- Work item
When you reach the line containing "base run | 11 |" in the data below, begin returning lines exactly as written, and stop once the line containing "70, NEDOS = 601 | 11 |" has been returned.

- Data for analysis
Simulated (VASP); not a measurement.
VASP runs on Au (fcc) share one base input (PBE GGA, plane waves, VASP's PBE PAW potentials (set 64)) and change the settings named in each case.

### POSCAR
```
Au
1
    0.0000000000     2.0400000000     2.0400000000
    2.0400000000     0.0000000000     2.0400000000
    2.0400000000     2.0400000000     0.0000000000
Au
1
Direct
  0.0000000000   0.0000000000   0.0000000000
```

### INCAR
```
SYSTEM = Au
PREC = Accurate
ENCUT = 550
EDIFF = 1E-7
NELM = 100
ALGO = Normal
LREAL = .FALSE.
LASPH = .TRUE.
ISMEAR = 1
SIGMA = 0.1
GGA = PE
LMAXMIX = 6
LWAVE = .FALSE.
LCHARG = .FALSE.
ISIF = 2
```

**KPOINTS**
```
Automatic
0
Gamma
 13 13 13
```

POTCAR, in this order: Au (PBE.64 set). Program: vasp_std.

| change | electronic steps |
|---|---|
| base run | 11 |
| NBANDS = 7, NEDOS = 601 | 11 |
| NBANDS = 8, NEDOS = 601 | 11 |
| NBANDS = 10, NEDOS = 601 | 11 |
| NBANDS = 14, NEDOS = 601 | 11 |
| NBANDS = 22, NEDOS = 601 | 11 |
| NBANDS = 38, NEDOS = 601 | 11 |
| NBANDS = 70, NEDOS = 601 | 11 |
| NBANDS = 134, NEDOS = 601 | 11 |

- Written reply
| base run | 11 |
| NBANDS = 7, NEDOS = 601 | 11 |
| NBANDS = 8, NEDOS = 601 | 11 |
| NBANDS = 10, NEDOS = 601 | 11 |
| NBANDS = 14, NEDOS = 601 | 11 |
| NBANDS = 22, NEDOS = 601 | 11 |
| NBANDS = 38, NEDOS = 601 | 11 |
| NBANDS = 70, NEDOS = 601 | 11 |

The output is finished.